_INPUT DATA:_
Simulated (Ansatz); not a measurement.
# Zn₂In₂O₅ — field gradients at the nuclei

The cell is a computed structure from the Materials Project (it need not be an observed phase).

_ASSIGNMENT:_ Word for word, give back all the lines above.

_ANSWER AREA:_
Simulated (Ansatz); not a measurement.
# Zn₂In₂O₅ — field gradients at the nuclei

The cell is a computed structure from the Materials Project (it need not be an observed phase).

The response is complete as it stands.